Print all entries word for word.

================
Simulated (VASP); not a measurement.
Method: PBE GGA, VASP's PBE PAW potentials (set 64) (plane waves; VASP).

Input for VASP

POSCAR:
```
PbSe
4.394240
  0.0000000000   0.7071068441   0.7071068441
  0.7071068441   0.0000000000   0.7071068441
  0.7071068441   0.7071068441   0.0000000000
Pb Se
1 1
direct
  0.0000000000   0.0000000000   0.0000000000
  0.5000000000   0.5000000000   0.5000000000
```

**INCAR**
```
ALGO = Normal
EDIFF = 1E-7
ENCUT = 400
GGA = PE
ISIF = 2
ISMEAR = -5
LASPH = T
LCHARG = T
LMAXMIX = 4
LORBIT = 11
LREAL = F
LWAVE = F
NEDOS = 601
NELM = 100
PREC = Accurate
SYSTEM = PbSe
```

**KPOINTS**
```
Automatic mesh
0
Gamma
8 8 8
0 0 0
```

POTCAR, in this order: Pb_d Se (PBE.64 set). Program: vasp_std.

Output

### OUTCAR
================

[Expected answer]:
Simulated (VASP); not a measurement.
Method: PBE GGA, VASP's PBE PAW potentials (set 64) (plane waves; VASP).

Input for VASP

POSCAR:
```
PbSe
4.394240
  0.0000000000   0.7071068441   0.7071068441
  0.7071068441   0.0000000000   0.7071068441
  0.7071068441   0.7071068441   0.0000000000
Pb Se
1 1
direct
  0.0000000000   0.0000000000   0.0000000000
  0.5000000000   0.5000000000   0.5000000000
```

**INCAR**
```
ALGO = Normal
EDIFF = 1E-7
ENCUT = 400
GGA = PE
ISIF = 2
ISMEAR = -5
LASPH = T
LCHARG = T
LMAXMIX = 4
LORBIT = 11
LREAL = F
LWAVE = F
NEDOS = 601
NELM = 100
PREC = Accurate
SYSTEM = PbSe
```

**KPOINTS**
```
Automatic mesh
0
Gamma
8 8 8
0 0 0
```

POTCAR, in this order: Pb_d Se (PBE.64 set). Program: vasp_std.

Output

### OUTCAR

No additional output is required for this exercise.